• [Action item]: Output the data that follows, keeping every line identical.

• [Given records]:
»»

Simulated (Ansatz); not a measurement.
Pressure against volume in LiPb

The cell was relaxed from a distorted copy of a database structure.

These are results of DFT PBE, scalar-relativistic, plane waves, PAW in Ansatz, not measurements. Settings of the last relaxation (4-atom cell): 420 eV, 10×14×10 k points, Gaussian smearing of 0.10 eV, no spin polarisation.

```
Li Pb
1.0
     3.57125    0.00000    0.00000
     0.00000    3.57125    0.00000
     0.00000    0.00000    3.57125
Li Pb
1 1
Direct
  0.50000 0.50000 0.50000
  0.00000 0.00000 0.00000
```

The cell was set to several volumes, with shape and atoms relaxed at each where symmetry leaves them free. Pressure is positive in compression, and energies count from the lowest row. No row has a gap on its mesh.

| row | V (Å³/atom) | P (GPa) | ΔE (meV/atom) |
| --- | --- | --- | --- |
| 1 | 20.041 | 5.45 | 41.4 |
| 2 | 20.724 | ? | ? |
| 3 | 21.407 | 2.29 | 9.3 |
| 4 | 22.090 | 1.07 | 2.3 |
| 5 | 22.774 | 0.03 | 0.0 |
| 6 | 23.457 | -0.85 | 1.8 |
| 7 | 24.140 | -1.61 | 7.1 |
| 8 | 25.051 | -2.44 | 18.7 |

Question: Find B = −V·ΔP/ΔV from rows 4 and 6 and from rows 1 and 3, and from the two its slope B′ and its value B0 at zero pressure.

««

• [Task result]:
Simulated (Ansatz); not a measurement.
Pressure against volume in LiPb

The cell was relaxed from a distorted copy of a database structure.

These are results of DFT PBE, scalar-relativistic, plane waves, PAW in Ansatz, not measurements. Settings of the last relaxation (4-atom cell): 420 eV, 10×14×10 k points, Gaussian smearing of 0.10 eV, no spin polarisation.

```
Li Pb
1.0
     3.57125    0.00000    0.00000
     0.00000    3.57125    0.00000
     0.00000    0.00000    3.57125
Li Pb
1 1
Direct
  0.50000 0.50000 0.50000
  0.00000 0.00000 0.00000
```

The cell was set to several volumes, with shape and atoms relaxed at each where symmetry leaves them free. Pressure is positive in compression, and energies count from the lowest row. No row has a gap on its mesh.

| row | V (Å³/atom) | P (GPa) | ΔE (meV/atom) |
| --- | --- | --- | --- |
| 1 | 20.041 | 5.45 | 41.4 |
| 2 | 20.724 | ? | ? |
| 3 | 21.407 | 2.29 | 9.3 |
| 4 | 22.090 | 1.07 | 2.3 |
| 5 | 22.774 | 0.03 | 0.0 |
| 6 | 23.457 | -0.85 | 1.8 |
| 7 | 24.140 | -1.61 | 7.1 |
| 8 | 25.051 | -2.44 | 18.7 |

Question: Find B = −V·ΔP/ΔV from rows 4 and 6 and from rows 1 and 3, and from the two its slope B′ and its value B0 at zero pressure.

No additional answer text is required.